Source material.
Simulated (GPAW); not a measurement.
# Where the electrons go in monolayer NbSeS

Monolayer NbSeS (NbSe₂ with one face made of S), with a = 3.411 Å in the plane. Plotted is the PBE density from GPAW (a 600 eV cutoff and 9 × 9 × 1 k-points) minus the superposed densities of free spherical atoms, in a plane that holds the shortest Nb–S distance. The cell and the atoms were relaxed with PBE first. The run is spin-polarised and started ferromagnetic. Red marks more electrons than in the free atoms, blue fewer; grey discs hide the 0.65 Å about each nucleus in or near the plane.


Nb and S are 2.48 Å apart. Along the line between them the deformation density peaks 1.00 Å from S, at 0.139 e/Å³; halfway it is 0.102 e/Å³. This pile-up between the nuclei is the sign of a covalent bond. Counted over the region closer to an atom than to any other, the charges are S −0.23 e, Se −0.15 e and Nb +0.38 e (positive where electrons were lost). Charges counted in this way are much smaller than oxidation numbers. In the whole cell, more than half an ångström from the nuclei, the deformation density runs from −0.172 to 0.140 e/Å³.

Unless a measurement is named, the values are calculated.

Task item. Please restate each record exactly as it reads.

Exercise result.
Simulated (GPAW); not a measurement.
# Where the electrons go in monolayer NbSeS

Monolayer NbSeS (NbSe₂ with one face made of S), with a = 3.411 Å in the plane. Plotted is the PBE density from GPAW (a 600 eV cutoff and 9 × 9 × 1 k-points) minus the superposed densities of free spherical atoms, in a plane that holds the shortest Nb–S distance. The cell and the atoms were relaxed with PBE first. The run is spin-polarised and started ferromagnetic. Red marks more electrons than in the free atoms, blue fewer; grey discs hide the 0.65 Å about each nucleus in or near the plane.


Nb and S are 2.48 Å apart. Along the line between them the deformation density peaks 1.00 Å from S, at 0.139 e/Å³; halfway it is 0.102 e/Å³. This pile-up between the nuclei is the sign of a covalent bond. Counted over the region closer to an atom than to any other, the charges are S −0.23 e, Se −0.15 e and Nb +0.38 e (positive where electrons were lost). Charges counted in this way are much smaller than oxidation numbers. In the whole cell, more than half an ångström from the nuclei, the deformation density runs from −0.172 to 0.140 e/Å³.

Unless a measurement is named, the values are calculated.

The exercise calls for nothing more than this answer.